RECORDS PROVIDED —
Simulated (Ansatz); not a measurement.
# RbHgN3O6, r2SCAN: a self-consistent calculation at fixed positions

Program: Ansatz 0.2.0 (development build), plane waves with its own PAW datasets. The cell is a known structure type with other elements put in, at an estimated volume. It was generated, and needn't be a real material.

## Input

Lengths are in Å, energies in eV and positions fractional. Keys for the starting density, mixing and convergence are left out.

ACTION ITEM — Retype exactly the lines of the data above, starting at its first line and finishing with the line that has "# RbHgN3O6, r2SCAN: a" in it.

WRITTEN SOLUTION —
Simulated (Ansatz); not a measurement.
# RbHgN3O6, r2SCAN: a self-consistent calculation at fixed positions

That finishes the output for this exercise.